*WORK ORDER:* Lines from the top of the listing down to the one with "Q: What follows", inclusive, are to be copied exactly.

*PROVIDED RECORDS:*
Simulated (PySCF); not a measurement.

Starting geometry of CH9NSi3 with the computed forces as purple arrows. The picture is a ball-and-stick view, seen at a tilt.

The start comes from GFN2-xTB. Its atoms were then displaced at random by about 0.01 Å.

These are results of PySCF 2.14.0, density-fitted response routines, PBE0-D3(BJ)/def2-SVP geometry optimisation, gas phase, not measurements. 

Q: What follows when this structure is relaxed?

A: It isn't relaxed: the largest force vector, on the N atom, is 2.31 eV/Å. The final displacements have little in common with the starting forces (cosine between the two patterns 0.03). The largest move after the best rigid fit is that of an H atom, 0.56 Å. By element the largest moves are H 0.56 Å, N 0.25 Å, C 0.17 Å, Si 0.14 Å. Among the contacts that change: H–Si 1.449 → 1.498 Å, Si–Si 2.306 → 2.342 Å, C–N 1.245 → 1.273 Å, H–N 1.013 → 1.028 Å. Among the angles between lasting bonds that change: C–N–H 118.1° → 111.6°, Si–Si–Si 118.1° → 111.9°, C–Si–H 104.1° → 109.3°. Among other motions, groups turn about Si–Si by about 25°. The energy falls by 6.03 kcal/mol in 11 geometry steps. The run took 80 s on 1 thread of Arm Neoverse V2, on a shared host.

*SOLUTION:*
Simulated (PySCF); not a measurement.

Starting geometry of CH9NSi3 with the computed forces as purple arrows. The picture is a ball-and-stick view, seen at a tilt.

The start comes from GFN2-xTB. Its atoms were then displaced at random by about 0.01 Å.

These are results of PySCF 2.14.0, density-fitted response routines, PBE0-D3(BJ)/def2-SVP geometry optimisation, gas phase, not measurements. 

Q: What follows when this structure is relaxed?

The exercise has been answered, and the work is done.